Work order -> Print, exactly and completely, every entry in the data.

Information shown ->
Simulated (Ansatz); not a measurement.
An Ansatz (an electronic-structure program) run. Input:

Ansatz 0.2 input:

Response box ->
Simulated (Ansatz); not a measurement.
An Ansatz (an electronic-structure program) run. Input:

Ansatz 0.2 input:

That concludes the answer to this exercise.